Task item
Could you give back the listing below exactly, every line included?

Dataset records
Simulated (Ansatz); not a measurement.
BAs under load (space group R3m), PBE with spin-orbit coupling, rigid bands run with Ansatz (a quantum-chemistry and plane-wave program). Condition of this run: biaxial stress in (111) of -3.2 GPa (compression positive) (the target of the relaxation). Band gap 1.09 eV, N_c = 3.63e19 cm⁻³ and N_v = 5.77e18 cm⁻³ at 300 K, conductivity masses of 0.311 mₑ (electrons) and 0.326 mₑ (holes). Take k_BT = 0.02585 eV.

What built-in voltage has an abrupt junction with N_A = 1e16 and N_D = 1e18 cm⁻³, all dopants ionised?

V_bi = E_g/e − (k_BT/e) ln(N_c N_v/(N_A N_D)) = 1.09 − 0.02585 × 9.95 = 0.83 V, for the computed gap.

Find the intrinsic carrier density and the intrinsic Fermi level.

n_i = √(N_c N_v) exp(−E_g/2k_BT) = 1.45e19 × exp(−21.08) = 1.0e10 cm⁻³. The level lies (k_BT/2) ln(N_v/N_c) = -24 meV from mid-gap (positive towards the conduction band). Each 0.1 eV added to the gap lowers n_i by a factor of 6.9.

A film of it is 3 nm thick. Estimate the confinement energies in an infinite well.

Expected answer
Simulated (Ansatz); not a measurement.
BAs under load (space group R3m), PBE with spin-orbit coupling, rigid bands run with Ansatz (a quantum-chemistry and plane-wave program). Condition of this run: biaxial stress in (111) of -3.2 GPa (compression positive) (the target of the relaxation). Band gap 1.09 eV, N_c = 3.63e19 cm⁻³ and N_v = 5.77e18 cm⁻³ at 300 K, conductivity masses of 0.311 mₑ (electrons) and 0.326 mₑ (holes). Take k_BT = 0.02585 eV.

What built-in voltage has an abrupt junction with N_A = 1e16 and N_D = 1e18 cm⁻³, all dopants ionised?

V_bi = E_g/e − (k_BT/e) ln(N_c N_v/(N_A N_D)) = 1.09 − 0.02585 × 9.95 = 0.83 V, for the computed gap.

Find the intrinsic carrier density and the intrinsic Fermi level.

n_i = √(N_c N_v) exp(−E_g/2k_BT) = 1.45e19 × exp(−21.08) = 1.0e10 cm⁻³. The level lies (k_BT/2) ln(N_v/N_c) = -24 meV from mid-gap (positive towards the conduction band). Each 0.1 eV added to the gap lowers n_i by a factor of 6.9.

A film of it is 3 nm thick. Estimate the confinement energies in an infinite well.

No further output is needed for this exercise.